##### DATA FOR ANALYSIS

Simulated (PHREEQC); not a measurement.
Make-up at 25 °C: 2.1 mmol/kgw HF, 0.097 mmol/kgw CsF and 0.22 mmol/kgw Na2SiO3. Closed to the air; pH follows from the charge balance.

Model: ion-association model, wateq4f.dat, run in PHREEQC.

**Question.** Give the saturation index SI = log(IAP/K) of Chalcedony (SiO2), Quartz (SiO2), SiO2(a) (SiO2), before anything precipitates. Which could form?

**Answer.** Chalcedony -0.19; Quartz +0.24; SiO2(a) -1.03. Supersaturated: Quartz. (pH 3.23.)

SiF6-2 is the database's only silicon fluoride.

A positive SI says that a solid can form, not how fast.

##########

◆ WORK INSTRUCTION ◆
Transcribe the lines above between the line holding "Which could form?" and the line holding "SiF6-2 is the", inclusive, exactly as they stand and with nothing added.

◆ YOUR RESPONSE ◆
**Question.** Give the saturation index SI = log(IAP/K) of Chalcedony (SiO2), Quartz (SiO2), SiO2(a) (SiO2), before anything precipitates. Which could form?

**Answer.** Chalcedony -0.19; Quartz +0.24; SiO2(a) -1.03. Supersaturated: Quartz. (pH 3.23.)

SiF6-2 is the database's only silicon fluoride.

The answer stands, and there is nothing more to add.